Assigned task ▸
Quote the material below exactly as written, from the first line to the line that holds "353.8 | 112 | 693 |", endpoints included.

Dataset content below:

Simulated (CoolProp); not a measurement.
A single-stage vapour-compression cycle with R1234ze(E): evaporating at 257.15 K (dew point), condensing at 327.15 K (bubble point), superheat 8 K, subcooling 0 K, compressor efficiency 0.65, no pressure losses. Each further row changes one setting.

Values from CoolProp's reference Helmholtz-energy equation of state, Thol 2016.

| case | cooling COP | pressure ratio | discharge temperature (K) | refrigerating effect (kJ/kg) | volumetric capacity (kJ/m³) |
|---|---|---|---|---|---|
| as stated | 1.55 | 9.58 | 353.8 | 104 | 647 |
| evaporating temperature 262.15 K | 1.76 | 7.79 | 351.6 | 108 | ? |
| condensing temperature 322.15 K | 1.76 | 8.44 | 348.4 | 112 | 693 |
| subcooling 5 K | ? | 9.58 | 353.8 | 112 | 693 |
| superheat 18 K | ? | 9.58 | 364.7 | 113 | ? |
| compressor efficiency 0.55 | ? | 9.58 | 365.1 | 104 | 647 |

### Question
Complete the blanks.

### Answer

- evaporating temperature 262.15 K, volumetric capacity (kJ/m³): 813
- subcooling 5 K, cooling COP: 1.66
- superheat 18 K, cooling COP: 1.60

End of Dataset content.

Exercise response ▸
Simulated (CoolProp); not a measurement.
A single-stage vapour-compression cycle with R1234ze(E): evaporating at 257.15 K (dew point), condensing at 327.15 K (bubble point), superheat 8 K, subcooling 0 K, compressor efficiency 0.65, no pressure losses. Each further row changes one setting.

Values from CoolProp's reference Helmholtz-energy equation of state, Thol 2016.

| case | cooling COP | pressure ratio | discharge temperature (K) | refrigerating effect (kJ/kg) | volumetric capacity (kJ/m³) |
|---|---|---|---|---|---|
| as stated | 1.55 | 9.58 | 353.8 | 104 | 647 |
| evaporating temperature 262.15 K | 1.76 | 7.79 | 351.6 | 108 | ? |
| condensing temperature 322.15 K | 1.76 | 8.44 | 348.4 | 112 | 693 |
| subcooling 5 K | ? | 9.58 | 353.8 | 112 | 693 |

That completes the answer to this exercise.